Write out again the entries from the first line to the line that includes "A disc through", keeping both of those lines.

▼▼▼
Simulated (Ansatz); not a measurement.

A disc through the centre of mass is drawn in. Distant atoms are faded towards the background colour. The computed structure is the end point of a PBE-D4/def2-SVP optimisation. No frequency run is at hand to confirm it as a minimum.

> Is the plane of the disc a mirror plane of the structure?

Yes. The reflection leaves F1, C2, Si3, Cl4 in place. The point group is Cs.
▲▲▲

** EXERCISE ANSWER **
Simulated (Ansatz); not a measurement.

A disc through the centre of mass is drawn in. Distant atoms are faded towards the background colour. The computed structure is the end point of a PBE-D4/def2-SVP optimisation. No frequency run is at hand to confirm it as a minimum.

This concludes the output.